> _Brief_
Below are lines of data; restate word for word those running from the line containing "A Moseley plot: square" to the line containing "The dashed line", inclusive, and no others.

> _Data listing_

↓

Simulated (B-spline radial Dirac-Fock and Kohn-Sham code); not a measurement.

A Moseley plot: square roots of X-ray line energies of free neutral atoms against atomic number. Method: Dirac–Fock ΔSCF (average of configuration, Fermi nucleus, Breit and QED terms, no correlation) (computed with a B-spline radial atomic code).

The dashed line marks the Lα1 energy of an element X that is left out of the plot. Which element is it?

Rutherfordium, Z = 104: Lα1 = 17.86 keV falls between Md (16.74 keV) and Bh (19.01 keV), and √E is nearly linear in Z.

↑

> _Task output_
A Moseley plot: square roots of X-ray line energies of free neutral atoms against atomic number. Method: Dirac–Fock ΔSCF (average of configuration, Fermi nucleus, Breit and QED terms, no correlation) (computed with a B-spline radial atomic code).

The dashed line marks the Lα1 energy of an element X that is left out of the plot. Which element is it?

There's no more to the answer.